• _EXERCISE DATA_
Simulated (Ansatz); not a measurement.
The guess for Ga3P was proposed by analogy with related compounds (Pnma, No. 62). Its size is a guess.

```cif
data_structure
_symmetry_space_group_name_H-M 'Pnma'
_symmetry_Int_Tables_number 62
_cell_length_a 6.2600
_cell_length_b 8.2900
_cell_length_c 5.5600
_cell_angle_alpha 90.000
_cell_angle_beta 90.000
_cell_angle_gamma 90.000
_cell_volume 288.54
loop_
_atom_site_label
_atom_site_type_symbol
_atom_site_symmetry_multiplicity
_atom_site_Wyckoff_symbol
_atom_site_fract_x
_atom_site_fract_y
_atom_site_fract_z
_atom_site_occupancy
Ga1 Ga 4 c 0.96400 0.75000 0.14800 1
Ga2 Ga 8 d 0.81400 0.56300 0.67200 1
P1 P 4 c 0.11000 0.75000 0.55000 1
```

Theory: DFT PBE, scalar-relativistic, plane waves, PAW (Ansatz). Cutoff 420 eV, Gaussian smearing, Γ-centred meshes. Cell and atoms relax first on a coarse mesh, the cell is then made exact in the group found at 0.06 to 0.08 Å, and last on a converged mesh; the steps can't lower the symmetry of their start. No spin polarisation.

• _ACTIVITY_
The answer is to be the complete listing, transcribed exactly.

• _EXERCISE RESULT_
Simulated (Ansatz); not a measurement.
The guess for Ga3P was proposed by analogy with related compounds (Pnma, No. 62). Its size is a guess.

```cif
data_structure
_symmetry_space_group_name_H-M 'Pnma'
_symmetry_Int_Tables_number 62
_cell_length_a 6.2600
_cell_length_b 8.2900
_cell_length_c 5.5600
_cell_angle_alpha 90.000
_cell_angle_beta 90.000
_cell_angle_gamma 90.000
_cell_volume 288.54
loop_
_atom_site_label
_atom_site_type_symbol
_atom_site_symmetry_multiplicity
_atom_site_Wyckoff_symbol
_atom_site_fract_x
_atom_site_fract_y
_atom_site_fract_z
_atom_site_occupancy
Ga1 Ga 4 c 0.96400 0.75000 0.14800 1
Ga2 Ga 8 d 0.81400 0.56300 0.67200 1
P1 P 4 c 0.11000 0.75000 0.55000 1
```

Theory: DFT PBE, scalar-relativistic, plane waves, PAW (Ansatz). Cutoff 420 eV, Gaussian smearing, Γ-centred meshes. Cell and atoms relax first on a coarse mesh, the cell is then made exact in the group found at 0.06 to 0.08 Å, and last on a converged mesh; the steps can't lower the symmetry of their start. No spin polarisation.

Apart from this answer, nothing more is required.